Study material:
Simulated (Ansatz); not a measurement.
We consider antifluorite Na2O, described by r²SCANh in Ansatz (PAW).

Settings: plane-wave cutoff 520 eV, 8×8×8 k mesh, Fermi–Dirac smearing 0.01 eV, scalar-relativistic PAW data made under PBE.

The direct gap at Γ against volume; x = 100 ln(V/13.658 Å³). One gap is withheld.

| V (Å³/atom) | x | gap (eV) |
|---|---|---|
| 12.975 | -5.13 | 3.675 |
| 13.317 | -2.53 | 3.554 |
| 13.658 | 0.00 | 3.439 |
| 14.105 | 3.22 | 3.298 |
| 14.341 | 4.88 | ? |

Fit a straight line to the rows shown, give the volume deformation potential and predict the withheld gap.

Required action:
Everything in the listing is to be restated exactly.

Written response:
Simulated (Ansatz); not a measurement.
We consider antifluorite Na2O, described by r²SCANh in Ansatz (PAW).

Settings: plane-wave cutoff 520 eV, 8×8×8 k mesh, Fermi–Dirac smearing 0.01 eV, scalar-relativistic PAW data made under PBE.

The direct gap at Γ against volume; x = 100 ln(V/13.658 Å³). One gap is withheld.

| V (Å³/atom) | x | gap (eV) |
|---|---|---|
| 12.975 | -5.13 | 3.675 |
| 13.317 | -2.53 | 3.554 |
| 13.658 | 0.00 | 3.439 |
| 14.105 | 3.22 | 3.298 |
| 14.341 | 4.88 | ? |

Fit a straight line to the rows shown, give the volume deformation potential and predict the withheld gap.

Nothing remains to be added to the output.